* _ACTIVITY_
Every line from the first one in the listing down to the line with "One atom of" should be restated word for word.

* _LISTED RECORDS_
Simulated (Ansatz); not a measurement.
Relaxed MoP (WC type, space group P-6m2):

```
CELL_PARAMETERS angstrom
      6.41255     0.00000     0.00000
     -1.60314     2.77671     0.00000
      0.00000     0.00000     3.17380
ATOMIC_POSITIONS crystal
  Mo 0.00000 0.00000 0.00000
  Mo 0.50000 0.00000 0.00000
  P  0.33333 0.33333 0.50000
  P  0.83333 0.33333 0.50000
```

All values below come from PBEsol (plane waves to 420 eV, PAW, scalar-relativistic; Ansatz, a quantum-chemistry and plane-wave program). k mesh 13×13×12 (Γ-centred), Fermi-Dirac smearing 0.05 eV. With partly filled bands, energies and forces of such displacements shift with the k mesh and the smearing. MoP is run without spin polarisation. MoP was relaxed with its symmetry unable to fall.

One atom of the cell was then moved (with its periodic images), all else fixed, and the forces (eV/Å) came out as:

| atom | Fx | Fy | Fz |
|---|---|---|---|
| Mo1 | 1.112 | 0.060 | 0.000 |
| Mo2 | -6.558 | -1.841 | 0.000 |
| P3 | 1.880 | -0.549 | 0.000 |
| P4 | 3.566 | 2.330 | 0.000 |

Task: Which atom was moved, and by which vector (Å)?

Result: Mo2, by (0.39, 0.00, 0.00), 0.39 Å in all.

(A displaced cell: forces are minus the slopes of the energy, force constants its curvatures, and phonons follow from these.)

* _ANSWER BOX_
Simulated (Ansatz); not a measurement.
Relaxed MoP (WC type, space group P-6m2):

```
CELL_PARAMETERS angstrom
      6.41255     0.00000     0.00000
     -1.60314     2.77671     0.00000
      0.00000     0.00000     3.17380
ATOMIC_POSITIONS crystal
  Mo 0.00000 0.00000 0.00000
  Mo 0.50000 0.00000 0.00000
  P  0.33333 0.33333 0.50000
  P  0.83333 0.33333 0.50000
```

All values below come from PBEsol (plane waves to 420 eV, PAW, scalar-relativistic; Ansatz, a quantum-chemistry and plane-wave program). k mesh 13×13×12 (Γ-centred), Fermi-Dirac smearing 0.05 eV. With partly filled bands, energies and forces of such displacements shift with the k mesh and the smearing. MoP is run without spin polarisation. MoP was relaxed with its symmetry unable to fall.

One atom of the cell was then moved (with its periodic images), all else fixed, and the forces (eV/Å) came out as:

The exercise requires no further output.